**Assignment**
Output nothing but the lines from the first line of the entries to the line with "Method: PBE0/3-21G indirect", inclusive, exactly as they read.

**Information provided**
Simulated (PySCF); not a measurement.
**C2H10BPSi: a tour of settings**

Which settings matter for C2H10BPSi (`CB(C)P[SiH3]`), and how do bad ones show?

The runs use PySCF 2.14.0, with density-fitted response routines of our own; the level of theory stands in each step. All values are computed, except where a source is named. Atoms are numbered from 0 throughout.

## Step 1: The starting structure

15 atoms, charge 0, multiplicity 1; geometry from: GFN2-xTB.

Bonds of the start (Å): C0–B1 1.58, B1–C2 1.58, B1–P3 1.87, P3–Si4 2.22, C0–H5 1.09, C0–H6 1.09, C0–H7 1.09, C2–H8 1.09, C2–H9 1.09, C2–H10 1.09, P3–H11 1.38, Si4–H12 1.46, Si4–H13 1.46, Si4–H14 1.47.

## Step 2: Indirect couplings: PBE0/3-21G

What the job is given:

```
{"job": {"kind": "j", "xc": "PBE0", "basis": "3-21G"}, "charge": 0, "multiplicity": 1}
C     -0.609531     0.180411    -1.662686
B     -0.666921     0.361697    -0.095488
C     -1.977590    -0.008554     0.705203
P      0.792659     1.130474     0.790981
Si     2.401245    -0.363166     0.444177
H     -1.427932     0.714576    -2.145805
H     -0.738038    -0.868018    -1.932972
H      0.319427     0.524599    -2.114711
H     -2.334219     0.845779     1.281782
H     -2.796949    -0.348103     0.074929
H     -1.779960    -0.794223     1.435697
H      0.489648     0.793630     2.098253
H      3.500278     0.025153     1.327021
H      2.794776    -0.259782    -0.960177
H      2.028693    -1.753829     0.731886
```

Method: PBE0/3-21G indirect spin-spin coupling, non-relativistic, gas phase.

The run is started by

**Your response**
Simulated (PySCF); not a measurement.
**C2H10BPSi: a tour of settings**

Which settings matter for C2H10BPSi (`CB(C)P[SiH3]`), and how do bad ones show?

The runs use PySCF 2.14.0, with density-fitted response routines of our own; the level of theory stands in each step. All values are computed, except where a source is named. Atoms are numbered from 0 throughout.

## Step 1: The starting structure

15 atoms, charge 0, multiplicity 1; geometry from: GFN2-xTB.

Bonds of the start (Å): C0–B1 1.58, B1–C2 1.58, B1–P3 1.87, P3–Si4 2.22, C0–H5 1.09, C0–H6 1.09, C0–H7 1.09, C2–H8 1.09, C2–H9 1.09, C2–H10 1.09, P3–H11 1.38, Si4–H12 1.46, Si4–H13 1.46, Si4–H14 1.47.

## Step 2: Indirect couplings: PBE0/3-21G

What the job is given:

```
{"job": {"kind": "j", "xc": "PBE0", "basis": "3-21G"}, "charge": 0, "multiplicity": 1}
C     -0.609531     0.180411    -1.662686
B     -0.666921     0.361697    -0.095488
C     -1.977590    -0.008554     0.705203
P      0.792659     1.130474     0.790981
Si     2.401245    -0.363166     0.444177
H     -1.427932     0.714576    -2.145805
H     -0.738038    -0.868018    -1.932972
H      0.319427     0.524599    -2.114711
H     -2.334219     0.845779     1.281782
H     -2.796949    -0.348103     0.074929
H     -1.779960    -0.794223     1.435697
H      0.489648     0.793630     2.098253
H      3.500278     0.025153     1.327021
H      2.794776    -0.259782    -0.960177
H      2.028693    -1.753829     0.731886
```

Method: PBE0/3-21G indirect spin-spin coupling, non-relativistic, gas phase.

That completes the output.